Brief — Where the listing below reaches the line containing "POTCAR, in this", start writing out lines exactly, and stop once the line containing "Output of the" has been written.

*** Opening of Data extract ***

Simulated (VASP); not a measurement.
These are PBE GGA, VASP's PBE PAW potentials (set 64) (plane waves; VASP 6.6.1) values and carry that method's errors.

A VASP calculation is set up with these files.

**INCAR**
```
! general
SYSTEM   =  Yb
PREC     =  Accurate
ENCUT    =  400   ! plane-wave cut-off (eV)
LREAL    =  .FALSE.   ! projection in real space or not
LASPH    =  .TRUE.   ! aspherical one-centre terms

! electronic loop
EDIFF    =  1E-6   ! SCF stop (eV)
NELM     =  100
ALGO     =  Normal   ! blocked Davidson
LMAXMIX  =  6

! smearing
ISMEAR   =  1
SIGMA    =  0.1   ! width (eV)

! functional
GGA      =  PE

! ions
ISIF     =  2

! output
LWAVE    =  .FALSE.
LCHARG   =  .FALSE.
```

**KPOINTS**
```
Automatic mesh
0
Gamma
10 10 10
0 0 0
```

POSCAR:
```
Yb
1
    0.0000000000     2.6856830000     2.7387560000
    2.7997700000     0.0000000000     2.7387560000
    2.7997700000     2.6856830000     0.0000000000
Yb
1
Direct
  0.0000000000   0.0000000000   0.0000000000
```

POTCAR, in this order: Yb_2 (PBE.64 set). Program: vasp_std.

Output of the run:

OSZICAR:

*** Close of Data extract ***

Answer section —
POTCAR, in this order: Yb_2 (PBE.64 set). Program: vasp_std.

Output of the run:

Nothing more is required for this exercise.